- [Extracted data]:
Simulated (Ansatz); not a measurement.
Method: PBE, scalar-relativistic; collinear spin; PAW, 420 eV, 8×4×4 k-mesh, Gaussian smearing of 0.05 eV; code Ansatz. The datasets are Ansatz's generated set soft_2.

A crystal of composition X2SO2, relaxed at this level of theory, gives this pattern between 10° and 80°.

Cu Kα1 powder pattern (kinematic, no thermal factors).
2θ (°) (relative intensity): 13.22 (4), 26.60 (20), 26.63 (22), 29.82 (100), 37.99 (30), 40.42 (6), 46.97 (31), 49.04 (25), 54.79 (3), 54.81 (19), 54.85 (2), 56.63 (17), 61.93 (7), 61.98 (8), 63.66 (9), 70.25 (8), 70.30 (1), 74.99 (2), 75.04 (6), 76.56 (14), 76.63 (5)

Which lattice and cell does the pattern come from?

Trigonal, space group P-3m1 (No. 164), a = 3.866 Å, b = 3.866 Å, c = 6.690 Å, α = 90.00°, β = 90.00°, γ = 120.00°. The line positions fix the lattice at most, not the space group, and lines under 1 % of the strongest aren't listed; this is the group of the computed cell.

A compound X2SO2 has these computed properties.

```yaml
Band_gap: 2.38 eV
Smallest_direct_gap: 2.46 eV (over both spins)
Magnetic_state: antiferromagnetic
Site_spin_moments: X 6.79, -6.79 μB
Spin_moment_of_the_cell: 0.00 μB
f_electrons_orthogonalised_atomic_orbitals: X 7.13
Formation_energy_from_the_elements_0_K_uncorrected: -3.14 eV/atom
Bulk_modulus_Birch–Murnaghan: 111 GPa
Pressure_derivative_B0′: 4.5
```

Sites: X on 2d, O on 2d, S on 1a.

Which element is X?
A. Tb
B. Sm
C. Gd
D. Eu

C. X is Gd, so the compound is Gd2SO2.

- [Work item]:
Every line from the start of the material above through the line that contains "2θ (°) (relative" must be written out exactly, with both ends included.

- [Response box]:
Simulated (Ansatz); not a measurement.
Method: PBE, scalar-relativistic; collinear spin; PAW, 420 eV, 8×4×4 k-mesh, Gaussian smearing of 0.05 eV; code Ansatz. The datasets are Ansatz's generated set soft_2.

A crystal of composition X2SO2, relaxed at this level of theory, gives this pattern between 10° and 80°.

Cu Kα1 powder pattern (kinematic, no thermal factors).
2θ (°) (relative intensity): 13.22 (4), 26.60 (20), 26.63 (22), 29.82 (100), 37.99 (30), 40.42 (6), 46.97 (31), 49.04 (25), 54.79 (3), 54.81 (19), 54.85 (2), 56.63 (17), 61.93 (7), 61.98 (8), 63.66 (9), 70.25 (8), 70.30 (1), 74.99 (2), 75.04 (6), 76.56 (14), 76.63 (5)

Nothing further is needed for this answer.